Exercise |
Give every line of the records exactly, please, from the first up to and including the one containing "Wanted: one ionisation".

Dataset |
━━━━━━
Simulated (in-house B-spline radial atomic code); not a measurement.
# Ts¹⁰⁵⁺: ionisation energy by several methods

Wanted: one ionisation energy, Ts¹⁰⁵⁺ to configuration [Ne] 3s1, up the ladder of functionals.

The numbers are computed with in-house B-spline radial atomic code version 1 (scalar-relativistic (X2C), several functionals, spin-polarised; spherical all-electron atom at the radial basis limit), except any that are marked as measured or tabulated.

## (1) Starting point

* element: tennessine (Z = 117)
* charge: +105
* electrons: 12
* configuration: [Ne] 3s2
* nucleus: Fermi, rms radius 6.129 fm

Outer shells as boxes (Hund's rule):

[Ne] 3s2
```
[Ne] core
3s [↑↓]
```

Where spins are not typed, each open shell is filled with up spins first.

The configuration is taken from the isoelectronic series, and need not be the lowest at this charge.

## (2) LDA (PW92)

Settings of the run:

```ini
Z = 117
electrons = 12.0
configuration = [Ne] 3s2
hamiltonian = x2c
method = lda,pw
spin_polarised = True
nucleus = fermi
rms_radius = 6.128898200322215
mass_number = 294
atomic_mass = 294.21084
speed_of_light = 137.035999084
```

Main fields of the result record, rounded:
━━━━━━

Exercise response |
Simulated (in-house B-spline radial atomic code); not a measurement.
# Ts¹⁰⁵⁺: ionisation energy by several methods

Wanted: one ionisation energy, Ts¹⁰⁵⁺ to configuration [Ne] 3s1, up the ladder of functionals.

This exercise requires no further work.